DATA FOR ANALYSIS:
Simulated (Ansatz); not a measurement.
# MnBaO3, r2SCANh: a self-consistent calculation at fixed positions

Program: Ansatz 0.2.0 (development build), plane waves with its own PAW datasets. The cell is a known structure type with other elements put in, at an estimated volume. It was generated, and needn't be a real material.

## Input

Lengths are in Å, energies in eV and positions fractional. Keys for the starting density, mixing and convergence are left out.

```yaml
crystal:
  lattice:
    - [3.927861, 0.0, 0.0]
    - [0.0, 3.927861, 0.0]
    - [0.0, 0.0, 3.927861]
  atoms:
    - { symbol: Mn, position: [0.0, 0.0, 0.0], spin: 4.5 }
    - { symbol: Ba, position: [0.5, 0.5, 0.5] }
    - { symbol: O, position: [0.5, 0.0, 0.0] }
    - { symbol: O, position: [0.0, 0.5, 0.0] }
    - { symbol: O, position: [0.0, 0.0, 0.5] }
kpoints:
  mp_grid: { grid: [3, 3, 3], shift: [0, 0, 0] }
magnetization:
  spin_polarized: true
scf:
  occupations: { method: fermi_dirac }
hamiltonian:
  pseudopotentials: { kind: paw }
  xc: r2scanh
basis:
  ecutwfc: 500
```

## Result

REQUIREMENT:
Keep every word the same. Retype all the material.

PROBLEM SOLUTION:
Simulated (Ansatz); not a measurement.
# MnBaO3, r2SCANh: a self-consistent calculation at fixed positions

Program: Ansatz 0.2.0 (development build), plane waves with its own PAW datasets. The cell is a known structure type with other elements put in, at an estimated volume. It was generated, and needn't be a real material.

## Input

Lengths are in Å, energies in eV and positions fractional. Keys for the starting density, mixing and convergence are left out.

```yaml
crystal:
  lattice:
    - [3.927861, 0.0, 0.0]
    - [0.0, 3.927861, 0.0]
    - [0.0, 0.0, 3.927861]
  atoms:
    - { symbol: Mn, position: [0.0, 0.0, 0.0], spin: 4.5 }
    - { symbol: Ba, position: [0.5, 0.5, 0.5] }
    - { symbol: O, position: [0.5, 0.0, 0.0] }
    - { symbol: O, position: [0.0, 0.5, 0.0] }
    - { symbol: O, position: [0.0, 0.0, 0.5] }
kpoints:
  mp_grid: { grid: [3, 3, 3], shift: [0, 0, 0] }
magnetization:
  spin_polarized: true
scf:
  occupations: { method: fermi_dirac }
hamiltonian:
  pseudopotentials: { kind: paw }
  xc: r2scanh
basis:
  ecutwfc: 500
```

## Result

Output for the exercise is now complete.